* _Exercise_
Starting at the top of the data and ending with the line that holds "The driver reads", transcribe each line exactly; include both ends.

* _Entries supplied_
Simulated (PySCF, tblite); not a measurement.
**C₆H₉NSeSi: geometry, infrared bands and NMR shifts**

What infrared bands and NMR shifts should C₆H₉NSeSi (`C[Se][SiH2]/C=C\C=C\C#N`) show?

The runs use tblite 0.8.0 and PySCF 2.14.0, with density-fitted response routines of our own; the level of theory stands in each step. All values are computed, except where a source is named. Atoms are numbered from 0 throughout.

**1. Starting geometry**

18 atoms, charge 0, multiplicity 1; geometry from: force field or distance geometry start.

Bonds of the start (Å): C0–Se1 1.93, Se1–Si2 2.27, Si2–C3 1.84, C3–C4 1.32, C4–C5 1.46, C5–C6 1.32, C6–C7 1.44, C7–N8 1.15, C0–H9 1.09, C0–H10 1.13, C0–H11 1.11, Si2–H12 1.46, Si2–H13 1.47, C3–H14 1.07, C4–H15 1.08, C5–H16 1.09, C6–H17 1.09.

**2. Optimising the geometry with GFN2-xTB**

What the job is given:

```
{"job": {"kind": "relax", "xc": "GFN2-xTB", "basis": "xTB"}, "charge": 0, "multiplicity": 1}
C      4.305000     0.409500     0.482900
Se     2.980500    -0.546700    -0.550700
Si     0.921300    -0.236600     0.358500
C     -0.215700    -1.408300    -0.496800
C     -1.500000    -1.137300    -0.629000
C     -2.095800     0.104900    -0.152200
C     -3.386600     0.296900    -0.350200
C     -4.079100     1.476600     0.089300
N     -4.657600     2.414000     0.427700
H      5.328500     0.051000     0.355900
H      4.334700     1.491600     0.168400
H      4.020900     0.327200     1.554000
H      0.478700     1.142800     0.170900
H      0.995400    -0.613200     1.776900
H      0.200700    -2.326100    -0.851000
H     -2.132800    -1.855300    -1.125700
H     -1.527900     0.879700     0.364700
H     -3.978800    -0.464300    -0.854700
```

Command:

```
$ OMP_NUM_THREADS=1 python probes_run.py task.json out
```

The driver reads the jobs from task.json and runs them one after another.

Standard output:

* _Problem solution_
Simulated (PySCF, tblite); not a measurement.
**C₆H₉NSeSi: geometry, infrared bands and NMR shifts**

What infrared bands and NMR shifts should C₆H₉NSeSi (`C[Se][SiH2]/C=C\C=C\C#N`) show?

The runs use tblite 0.8.0 and PySCF 2.14.0, with density-fitted response routines of our own; the level of theory stands in each step. All values are computed, except where a source is named. Atoms are numbered from 0 throughout.

**1. Starting geometry**

18 atoms, charge 0, multiplicity 1; geometry from: force field or distance geometry start.

Bonds of the start (Å): C0–Se1 1.93, Se1–Si2 2.27, Si2–C3 1.84, C3–C4 1.32, C4–C5 1.46, C5–C6 1.32, C6–C7 1.44, C7–N8 1.15, C0–H9 1.09, C0–H10 1.13, C0–H11 1.11, Si2–H12 1.46, Si2–H13 1.47, C3–H14 1.07, C4–H15 1.08, C5–H16 1.09, C6–H17 1.09.

**2. Optimising the geometry with GFN2-xTB**

What the job is given:

```
{"job": {"kind": "relax", "xc": "GFN2-xTB", "basis": "xTB"}, "charge": 0, "multiplicity": 1}
C      4.305000     0.409500     0.482900
Se     2.980500    -0.546700    -0.550700
Si     0.921300    -0.236600     0.358500
C     -0.215700    -1.408300    -0.496800
C     -1.500000    -1.137300    -0.629000
C     -2.095800     0.104900    -0.152200
C     -3.386600     0.296900    -0.350200
C     -4.079100     1.476600     0.089300
N     -4.657600     2.414000     0.427700
H      5.328500     0.051000     0.355900
H      4.334700     1.491600     0.168400
H      4.020900     0.327200     1.554000
H      0.478700     1.142800     0.170900
H      0.995400    -0.613200     1.776900
H      0.200700    -2.326100    -0.851000
H     -2.132800    -1.855300    -1.125700
H     -1.527900     0.879700     0.364700
H     -3.978800    -0.464300    -0.854700
```

Command:

```
$ OMP_NUM_THREADS=1 python probes_run.py task.json out
```

The driver reads the jobs from task.json and runs them one after another.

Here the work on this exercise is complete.